#### Extracted data
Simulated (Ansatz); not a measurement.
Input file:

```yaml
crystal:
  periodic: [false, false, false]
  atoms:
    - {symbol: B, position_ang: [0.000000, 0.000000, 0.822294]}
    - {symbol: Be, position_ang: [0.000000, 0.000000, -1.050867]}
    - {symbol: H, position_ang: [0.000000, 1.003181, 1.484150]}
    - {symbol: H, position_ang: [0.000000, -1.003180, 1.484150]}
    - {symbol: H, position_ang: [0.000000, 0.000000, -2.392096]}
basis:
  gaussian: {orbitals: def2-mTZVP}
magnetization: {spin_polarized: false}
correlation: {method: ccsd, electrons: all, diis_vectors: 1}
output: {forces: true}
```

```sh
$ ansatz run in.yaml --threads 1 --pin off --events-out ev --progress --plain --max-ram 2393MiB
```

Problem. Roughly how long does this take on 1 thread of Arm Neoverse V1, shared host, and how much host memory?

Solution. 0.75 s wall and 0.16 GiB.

#### Work item
Restate, word for word and without additions, every line from the top of the listing above through the line that contains "Problem. Roughly how".

#### Answer space
Simulated (Ansatz); not a measurement.
Input file:

```yaml
crystal:
  periodic: [false, false, false]
  atoms:
    - {symbol: B, position_ang: [0.000000, 0.000000, 0.822294]}
    - {symbol: Be, position_ang: [0.000000, 0.000000, -1.050867]}
    - {symbol: H, position_ang: [0.000000, 1.003181, 1.484150]}
    - {symbol: H, position_ang: [0.000000, -1.003180, 1.484150]}
    - {symbol: H, position_ang: [0.000000, 0.000000, -2.392096]}
basis:
  gaussian: {orbitals: def2-mTZVP}
magnetization: {spin_polarized: false}
correlation: {method: ccsd, electrons: all, diis_vectors: 1}
output: {forces: true}
```

```sh
$ ansatz run in.yaml --threads 1 --pin off --events-out ev --progress --plain --max-ram 2393MiB
```

Problem. Roughly how long does this take on 1 thread of Arm Neoverse V1, shared host, and how much host memory?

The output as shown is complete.